● **Work task**
Go through the entries below and write each one out exactly.

========

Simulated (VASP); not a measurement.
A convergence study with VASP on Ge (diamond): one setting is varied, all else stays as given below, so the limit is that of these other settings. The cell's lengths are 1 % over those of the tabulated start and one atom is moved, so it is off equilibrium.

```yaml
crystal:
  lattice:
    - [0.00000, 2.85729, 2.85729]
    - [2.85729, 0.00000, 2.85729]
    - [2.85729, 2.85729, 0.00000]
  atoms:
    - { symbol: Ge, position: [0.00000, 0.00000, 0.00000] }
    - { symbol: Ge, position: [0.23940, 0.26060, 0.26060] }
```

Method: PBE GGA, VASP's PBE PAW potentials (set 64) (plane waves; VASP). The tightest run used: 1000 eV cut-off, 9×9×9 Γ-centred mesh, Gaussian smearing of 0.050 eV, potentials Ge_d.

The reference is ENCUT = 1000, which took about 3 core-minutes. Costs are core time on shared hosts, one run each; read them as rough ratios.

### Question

========

● **Answer area**
Simulated (VASP); not a measurement.
A convergence study with VASP on Ge (diamond): one setting is varied, all else stays as given below, so the limit is that of these other settings. The cell's lengths are 1 % over those of the tabulated start and one atom is moved, so it is off equilibrium.

```yaml
crystal:
  lattice:
    - [0.00000, 2.85729, 2.85729]
    - [2.85729, 0.00000, 2.85729]
    - [2.85729, 2.85729, 0.00000]
  atoms:
    - { symbol: Ge, position: [0.00000, 0.00000, 0.00000] }
    - { symbol: Ge, position: [0.23940, 0.26060, 0.26060] }
```

Method: PBE GGA, VASP's PBE PAW potentials (set 64) (plane waves; VASP). The tightest run used: 1000 eV cut-off, 9×9×9 Γ-centred mesh, Gaussian smearing of 0.050 eV, potentials Ge_d.

The reference is ENCUT = 1000, which took about 3 core-minutes. Costs are core time on shared hosts, one run each; read them as rough ratios.

### Question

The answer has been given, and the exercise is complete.